### ASSIGNMENT
Stopping right after the line with "# PCa3Cl3Lu2Ni4, a", please reproduce the material below exactly from its first line.

STORED DATA Block Start
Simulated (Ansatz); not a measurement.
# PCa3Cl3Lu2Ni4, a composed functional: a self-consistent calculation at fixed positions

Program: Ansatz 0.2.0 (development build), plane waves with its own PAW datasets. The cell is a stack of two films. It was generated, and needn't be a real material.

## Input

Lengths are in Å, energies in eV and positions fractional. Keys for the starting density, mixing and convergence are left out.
STORED DATA Block End

### TASK OUTPUT
Simulated (Ansatz); not a measurement.
# PCa3Cl3Lu2Ni4, a composed functional: a self-consistent calculation at fixed positions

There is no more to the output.